Assigned task.
Repeat the first line of the listing and each line after it, exactly, through the line containing "### What does the plot show?".

------ Excerpted data ------

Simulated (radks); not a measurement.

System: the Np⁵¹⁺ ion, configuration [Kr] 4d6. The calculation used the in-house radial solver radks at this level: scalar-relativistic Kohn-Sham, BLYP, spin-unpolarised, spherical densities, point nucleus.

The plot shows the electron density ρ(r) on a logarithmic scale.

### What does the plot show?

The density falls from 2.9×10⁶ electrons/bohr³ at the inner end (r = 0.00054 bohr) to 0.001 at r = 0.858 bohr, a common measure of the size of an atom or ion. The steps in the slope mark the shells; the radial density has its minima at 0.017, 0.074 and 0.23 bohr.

------

Answer box.
Simulated (radks); not a measurement.

System: the Np⁵¹⁺ ion, configuration [Kr] 4d6. The calculation used the in-house radial solver radks at this level: scalar-relativistic Kohn-Sham, BLYP, spin-unpolarised, spherical densities, point nucleus.

The plot shows the electron density ρ(r) on a logarithmic scale.

### What does the plot show?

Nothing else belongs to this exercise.